→ **Exercise**
After finding the line containing "Model calculation of" below, please output that line and each following one through the line containing "The intended calculation: Pr₃Sb₅Pd₆, density", exactly as written.

[Dataset excerpts]

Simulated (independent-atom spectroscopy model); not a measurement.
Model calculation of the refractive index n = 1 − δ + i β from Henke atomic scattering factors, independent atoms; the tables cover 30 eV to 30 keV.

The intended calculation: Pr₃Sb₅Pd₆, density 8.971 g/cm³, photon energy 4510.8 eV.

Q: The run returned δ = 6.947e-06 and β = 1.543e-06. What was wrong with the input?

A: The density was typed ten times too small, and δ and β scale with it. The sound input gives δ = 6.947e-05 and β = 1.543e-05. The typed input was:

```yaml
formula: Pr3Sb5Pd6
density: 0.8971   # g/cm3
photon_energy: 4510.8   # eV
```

[/Dataset excerpts]

→ **Written answer**
Model calculation of the refractive index n = 1 − δ + i β from Henke atomic scattering factors, independent atoms; the tables cover 30 eV to 30 keV.

The intended calculation: Pr₃Sb₅Pd₆, density 8.971 g/cm³, photon energy 4510.8 eV.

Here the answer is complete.